## Exercise:
Line by line, repeat the material below without any deviation.

◆ ◆ ◆ ◆ ◆
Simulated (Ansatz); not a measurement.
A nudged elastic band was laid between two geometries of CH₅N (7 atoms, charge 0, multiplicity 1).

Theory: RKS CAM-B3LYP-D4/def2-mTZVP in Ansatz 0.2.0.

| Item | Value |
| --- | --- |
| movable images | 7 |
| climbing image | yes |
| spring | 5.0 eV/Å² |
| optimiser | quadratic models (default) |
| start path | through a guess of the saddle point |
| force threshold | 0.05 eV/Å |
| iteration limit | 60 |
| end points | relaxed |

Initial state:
◆ ◆ ◆ ◆ ◆

## Task answer:
Simulated (Ansatz); not a measurement.
A nudged elastic band was laid between two geometries of CH₅N (7 atoms, charge 0, multiplicity 1).

Theory: RKS CAM-B3LYP-D4/def2-mTZVP in Ansatz 0.2.0.

| Item | Value |
| --- | --- |
| movable images | 7 |
| climbing image | yes |
| spring | 5.0 eV/Å² |
| optimiser | quadratic models (default) |
| start path | through a guess of the saddle point |
| force threshold | 0.05 eV/Å |
| iteration limit | 60 |
| end points | relaxed |

Initial state:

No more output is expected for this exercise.